- _TASK ITEM_
In this exercise, return each entry exactly as given.

[Opening DATA SUPPLIED section]

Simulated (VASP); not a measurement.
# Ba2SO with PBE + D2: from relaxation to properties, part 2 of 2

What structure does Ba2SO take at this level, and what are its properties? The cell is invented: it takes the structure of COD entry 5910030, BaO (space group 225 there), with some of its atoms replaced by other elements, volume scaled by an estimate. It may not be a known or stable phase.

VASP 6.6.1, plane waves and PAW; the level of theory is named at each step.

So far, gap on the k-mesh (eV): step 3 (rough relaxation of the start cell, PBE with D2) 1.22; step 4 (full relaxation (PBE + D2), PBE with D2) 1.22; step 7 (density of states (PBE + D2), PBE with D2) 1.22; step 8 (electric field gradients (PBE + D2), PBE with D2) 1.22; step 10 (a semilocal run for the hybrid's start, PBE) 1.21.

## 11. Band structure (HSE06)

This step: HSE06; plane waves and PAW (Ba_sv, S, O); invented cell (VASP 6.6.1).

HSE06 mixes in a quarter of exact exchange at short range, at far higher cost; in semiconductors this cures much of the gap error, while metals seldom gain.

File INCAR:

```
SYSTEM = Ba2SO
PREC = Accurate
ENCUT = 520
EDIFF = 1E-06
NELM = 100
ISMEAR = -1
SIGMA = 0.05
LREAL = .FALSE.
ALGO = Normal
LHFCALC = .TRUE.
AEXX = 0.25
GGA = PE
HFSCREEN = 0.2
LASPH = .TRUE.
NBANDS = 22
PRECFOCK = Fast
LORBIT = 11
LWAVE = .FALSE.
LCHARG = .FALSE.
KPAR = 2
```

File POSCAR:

[Closing DATA SUPPLIED section]

- _WORKED SOLUTION_
Simulated (VASP); not a measurement.
# Ba2SO with PBE + D2: from relaxation to properties, part 2 of 2

What structure does Ba2SO take at this level, and what are its properties? The cell is invented: it takes the structure of COD entry 5910030, BaO (space group 225 there), with some of its atoms replaced by other elements, volume scaled by an estimate. It may not be a known or stable phase.

VASP 6.6.1, plane waves and PAW; the level of theory is named at each step.

So far, gap on the k-mesh (eV): step 3 (rough relaxation of the start cell, PBE with D2) 1.22; step 4 (full relaxation (PBE + D2), PBE with D2) 1.22; step 7 (density of states (PBE + D2), PBE with D2) 1.22; step 8 (electric field gradients (PBE + D2), PBE with D2) 1.22; step 10 (a semilocal run for the hybrid's start, PBE) 1.21.

## 11. Band structure (HSE06)

This step: HSE06; plane waves and PAW (Ba_sv, S, O); invented cell (VASP 6.6.1).

HSE06 mixes in a quarter of exact exchange at short range, at far higher cost; in semiconductors this cures much of the gap error, while metals seldom gain.

File INCAR:

```
SYSTEM = Ba2SO
PREC = Accurate
ENCUT = 520
EDIFF = 1E-06
NELM = 100
ISMEAR = -1
SIGMA = 0.05
LREAL = .FALSE.
ALGO = Normal
LHFCALC = .TRUE.
AEXX = 0.25
GGA = PE
HFSCREEN = 0.2
LASPH = .TRUE.
NBANDS = 22
PRECFOCK = Fast
LORBIT = 11
LWAVE = .FALSE.
LCHARG = .FALSE.
KPAR = 2
```

File POSCAR:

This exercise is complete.